■ Requirement ■
Quote the listing below word for word, stopping after the line that contains "Fit the rows".

Start of Dataset

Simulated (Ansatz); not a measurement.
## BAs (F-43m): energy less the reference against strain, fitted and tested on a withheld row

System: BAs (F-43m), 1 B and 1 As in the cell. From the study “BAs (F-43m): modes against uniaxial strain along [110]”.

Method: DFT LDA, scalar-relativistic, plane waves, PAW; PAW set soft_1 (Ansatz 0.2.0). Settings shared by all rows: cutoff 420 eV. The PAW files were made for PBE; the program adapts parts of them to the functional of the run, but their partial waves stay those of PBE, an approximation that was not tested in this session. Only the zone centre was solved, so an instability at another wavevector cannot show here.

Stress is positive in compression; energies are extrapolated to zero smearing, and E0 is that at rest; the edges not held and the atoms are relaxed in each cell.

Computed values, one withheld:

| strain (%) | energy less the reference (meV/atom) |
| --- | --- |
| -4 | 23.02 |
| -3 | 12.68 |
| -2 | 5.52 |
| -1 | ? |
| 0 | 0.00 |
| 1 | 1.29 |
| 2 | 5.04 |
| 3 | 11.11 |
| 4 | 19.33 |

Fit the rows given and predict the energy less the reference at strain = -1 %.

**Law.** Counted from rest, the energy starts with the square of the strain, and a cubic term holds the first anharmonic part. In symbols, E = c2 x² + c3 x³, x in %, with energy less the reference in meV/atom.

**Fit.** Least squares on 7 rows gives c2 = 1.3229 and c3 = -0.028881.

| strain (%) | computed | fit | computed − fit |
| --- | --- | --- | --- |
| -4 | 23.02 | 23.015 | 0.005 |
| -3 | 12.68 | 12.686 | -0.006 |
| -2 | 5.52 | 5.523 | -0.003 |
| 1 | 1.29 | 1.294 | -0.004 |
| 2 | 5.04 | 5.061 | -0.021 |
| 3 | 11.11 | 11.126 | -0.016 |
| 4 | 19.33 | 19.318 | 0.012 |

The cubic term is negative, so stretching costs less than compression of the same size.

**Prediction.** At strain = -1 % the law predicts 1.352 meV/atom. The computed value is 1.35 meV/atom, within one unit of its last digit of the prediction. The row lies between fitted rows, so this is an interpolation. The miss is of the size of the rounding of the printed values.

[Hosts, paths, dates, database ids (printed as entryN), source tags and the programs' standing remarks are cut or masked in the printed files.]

End of Dataset

■ Solution ■
Simulated (Ansatz); not a measurement.
## BAs (F-43m): energy less the reference against strain, fitted and tested on a withheld row

System: BAs (F-43m), 1 B and 1 As in the cell. From the study “BAs (F-43m): modes against uniaxial strain along [110]”.

Method: DFT LDA, scalar-relativistic, plane waves, PAW; PAW set soft_1 (Ansatz 0.2.0). Settings shared by all rows: cutoff 420 eV. The PAW files were made for PBE; the program adapts parts of them to the functional of the run, but their partial waves stay those of PBE, an approximation that was not tested in this session. Only the zone centre was solved, so an instability at another wavevector cannot show here.

Stress is positive in compression; energies are extrapolated to zero smearing, and E0 is that at rest; the edges not held and the atoms are relaxed in each cell.

Computed values, one withheld:

| strain (%) | energy less the reference (meV/atom) |
| --- | --- |
| -4 | 23.02 |
| -3 | 12.68 |
| -2 | 5.52 |
| -1 | ? |
| 0 | 0.00 |
| 1 | 1.29 |
| 2 | 5.04 |
| 3 | 11.11 |
| 4 | 19.33 |

Fit the rows given and predict the energy less the reference at strain = -1 %.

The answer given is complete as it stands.